Entries supplied:
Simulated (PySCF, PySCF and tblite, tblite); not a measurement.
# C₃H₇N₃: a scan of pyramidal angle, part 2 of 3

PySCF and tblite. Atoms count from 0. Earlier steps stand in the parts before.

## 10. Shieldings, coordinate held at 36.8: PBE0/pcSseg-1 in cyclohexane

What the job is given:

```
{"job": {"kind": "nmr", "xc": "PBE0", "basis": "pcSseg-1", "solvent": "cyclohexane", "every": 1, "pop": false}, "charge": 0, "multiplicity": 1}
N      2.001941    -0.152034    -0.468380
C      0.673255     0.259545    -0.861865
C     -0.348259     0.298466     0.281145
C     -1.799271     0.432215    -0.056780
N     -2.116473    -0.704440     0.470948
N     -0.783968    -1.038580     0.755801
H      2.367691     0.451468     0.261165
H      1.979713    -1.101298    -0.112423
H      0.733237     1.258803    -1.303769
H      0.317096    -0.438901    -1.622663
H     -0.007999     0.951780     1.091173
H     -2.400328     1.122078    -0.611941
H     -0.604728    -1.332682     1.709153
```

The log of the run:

Work order: All lines from the beginning of the listing through the one with "PySCF and tblite." are to be restated word for word, and only those.

Result:
Simulated (PySCF, PySCF and tblite, tblite); not a measurement.
# C₃H₇N₃: a scan of pyramidal angle, part 2 of 3

PySCF and tblite. Atoms count from 0. Earlier steps stand in the parts before.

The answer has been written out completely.